§ Work item:
What you return must be the complete listing, unchanged.

######
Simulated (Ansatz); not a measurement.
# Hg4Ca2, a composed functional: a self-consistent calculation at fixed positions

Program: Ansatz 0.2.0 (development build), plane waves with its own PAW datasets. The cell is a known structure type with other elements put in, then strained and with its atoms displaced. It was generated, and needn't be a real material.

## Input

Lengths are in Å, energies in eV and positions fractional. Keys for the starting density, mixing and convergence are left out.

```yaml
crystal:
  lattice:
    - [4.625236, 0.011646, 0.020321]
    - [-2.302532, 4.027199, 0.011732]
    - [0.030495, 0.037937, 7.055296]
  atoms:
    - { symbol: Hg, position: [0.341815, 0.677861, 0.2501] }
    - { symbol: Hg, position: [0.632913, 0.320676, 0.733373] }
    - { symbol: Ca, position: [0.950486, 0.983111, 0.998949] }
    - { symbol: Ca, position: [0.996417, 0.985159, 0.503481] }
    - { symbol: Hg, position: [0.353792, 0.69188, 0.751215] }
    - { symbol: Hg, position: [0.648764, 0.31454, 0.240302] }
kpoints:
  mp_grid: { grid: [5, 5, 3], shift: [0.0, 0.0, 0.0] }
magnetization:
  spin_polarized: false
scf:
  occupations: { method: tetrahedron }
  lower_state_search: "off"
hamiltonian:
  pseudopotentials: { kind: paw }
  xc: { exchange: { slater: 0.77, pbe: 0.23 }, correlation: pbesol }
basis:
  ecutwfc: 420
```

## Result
######

§ Worked solution:
Simulated (Ansatz); not a measurement.
# Hg4Ca2, a composed functional: a self-consistent calculation at fixed positions

Program: Ansatz 0.2.0 (development build), plane waves with its own PAW datasets. The cell is a known structure type with other elements put in, then strained and with its atoms displaced. It was generated, and needn't be a real material.

## Input

Lengths are in Å, energies in eV and positions fractional. Keys for the starting density, mixing and convergence are left out.

```yaml
crystal:
  lattice:
    - [4.625236, 0.011646, 0.020321]
    - [-2.302532, 4.027199, 0.011732]
    - [0.030495, 0.037937, 7.055296]
  atoms:
    - { symbol: Hg, position: [0.341815, 0.677861, 0.2501] }
    - { symbol: Hg, position: [0.632913, 0.320676, 0.733373] }
    - { symbol: Ca, position: [0.950486, 0.983111, 0.998949] }
    - { symbol: Ca, position: [0.996417, 0.985159, 0.503481] }
    - { symbol: Hg, position: [0.353792, 0.69188, 0.751215] }
    - { symbol: Hg, position: [0.648764, 0.31454, 0.240302] }
kpoints:
  mp_grid: { grid: [5, 5, 3], shift: [0.0, 0.0, 0.0] }
magnetization:
  spin_polarized: false
scf:
  occupations: { method: tetrahedron }
  lower_state_search: "off"
hamiltonian:
  pseudopotentials: { kind: paw }
  xc: { exchange: { slater: 0.77, pbe: 0.23 }, correlation: pbesol }
basis:
  ecutwfc: 420
```

## Result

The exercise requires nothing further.